### Work request
The response should consist of the records, reproduced exactly.

=== Supplied material ===

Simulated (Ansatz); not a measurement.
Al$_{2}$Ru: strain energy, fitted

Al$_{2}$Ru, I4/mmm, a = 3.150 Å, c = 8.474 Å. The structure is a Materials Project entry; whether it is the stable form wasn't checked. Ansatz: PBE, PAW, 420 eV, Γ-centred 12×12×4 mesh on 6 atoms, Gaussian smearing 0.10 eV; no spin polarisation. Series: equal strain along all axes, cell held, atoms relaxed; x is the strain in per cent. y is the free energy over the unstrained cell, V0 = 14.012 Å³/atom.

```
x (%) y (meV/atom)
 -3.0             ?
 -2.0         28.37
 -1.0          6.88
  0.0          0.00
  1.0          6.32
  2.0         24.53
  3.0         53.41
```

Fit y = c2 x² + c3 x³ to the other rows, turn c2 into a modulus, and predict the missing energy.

===

### Exercise result
Simulated (Ansatz); not a measurement.
Al$_{2}$Ru: strain energy, fitted

Al$_{2}$Ru, I4/mmm, a = 3.150 Å, c = 8.474 Å. The structure is a Materials Project entry; whether it is the stable form wasn't checked. Ansatz: PBE, PAW, 420 eV, Γ-centred 12×12×4 mesh on 6 atoms, Gaussian smearing 0.10 eV; no spin polarisation. Series: equal strain along all axes, cell held, atoms relaxed; x is the strain in per cent. y is the free energy over the unstrained cell, V0 = 14.012 Å³/atom.

```
x (%) y (meV/atom)
 -3.0             ?
 -2.0         28.37
 -1.0          6.88
  0.0          0.00
  1.0          6.32
  2.0         24.53
  3.0         53.41
```

Fit y = c2 x² + c3 x³ to the other rows, turn c2 into a modulus, and predict the missing energy.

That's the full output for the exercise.